*Required action:*
Each line of the data should be given again exactly.

Given entries below:
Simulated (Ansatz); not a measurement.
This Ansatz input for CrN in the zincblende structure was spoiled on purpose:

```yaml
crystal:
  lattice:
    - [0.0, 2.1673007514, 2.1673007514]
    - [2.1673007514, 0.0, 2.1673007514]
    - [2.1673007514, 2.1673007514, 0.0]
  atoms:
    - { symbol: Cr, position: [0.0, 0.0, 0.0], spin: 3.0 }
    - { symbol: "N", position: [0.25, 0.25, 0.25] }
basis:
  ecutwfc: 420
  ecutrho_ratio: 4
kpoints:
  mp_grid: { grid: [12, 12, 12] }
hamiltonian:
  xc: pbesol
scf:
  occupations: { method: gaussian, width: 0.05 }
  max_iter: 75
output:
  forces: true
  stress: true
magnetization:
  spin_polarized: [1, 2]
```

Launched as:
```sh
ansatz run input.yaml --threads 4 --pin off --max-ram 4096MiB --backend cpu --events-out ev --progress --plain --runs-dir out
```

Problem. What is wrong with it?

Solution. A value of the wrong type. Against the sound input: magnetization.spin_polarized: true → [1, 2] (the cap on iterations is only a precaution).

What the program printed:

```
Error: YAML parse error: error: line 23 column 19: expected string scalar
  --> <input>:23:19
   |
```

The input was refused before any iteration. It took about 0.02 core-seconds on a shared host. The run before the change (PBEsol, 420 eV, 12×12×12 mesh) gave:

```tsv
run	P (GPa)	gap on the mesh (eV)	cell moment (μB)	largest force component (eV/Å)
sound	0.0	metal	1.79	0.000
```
End of Given entries.

*Expected answer:*
Simulated (Ansatz); not a measurement.
This Ansatz input for CrN in the zincblende structure was spoiled on purpose:

```yaml
crystal:
  lattice:
    - [0.0, 2.1673007514, 2.1673007514]
    - [2.1673007514, 0.0, 2.1673007514]
    - [2.1673007514, 2.1673007514, 0.0]
  atoms:
    - { symbol: Cr, position: [0.0, 0.0, 0.0], spin: 3.0 }
    - { symbol: "N", position: [0.25, 0.25, 0.25] }
basis:
  ecutwfc: 420
  ecutrho_ratio: 4
kpoints:
  mp_grid: { grid: [12, 12, 12] }
hamiltonian:
  xc: pbesol
scf:
  occupations: { method: gaussian, width: 0.05 }
  max_iter: 75
output:
  forces: true
  stress: true
magnetization:
  spin_polarized: [1, 2]
```

Launched as:
```sh
ansatz run input.yaml --threads 4 --pin off --max-ram 4096MiB --backend cpu --events-out ev --progress --plain --runs-dir out
```

Problem. What is wrong with it?

Solution. A value of the wrong type. Against the sound input: magnetization.spin_polarized: true → [1, 2] (the cap on iterations is only a precaution).

What the program printed:

```
Error: YAML parse error: error: line 23 column 19: expected string scalar
  --> <input>:23:19
   |
```

The input was refused before any iteration. It took about 0.02 core-seconds on a shared host. The run before the change (PBEsol, 420 eV, 12×12×12 mesh) gave:

```tsv
run	P (GPa)	gap on the mesh (eV)	cell moment (μB)	largest force component (eV/Å)
sound	0.0	metal	1.79	0.000
```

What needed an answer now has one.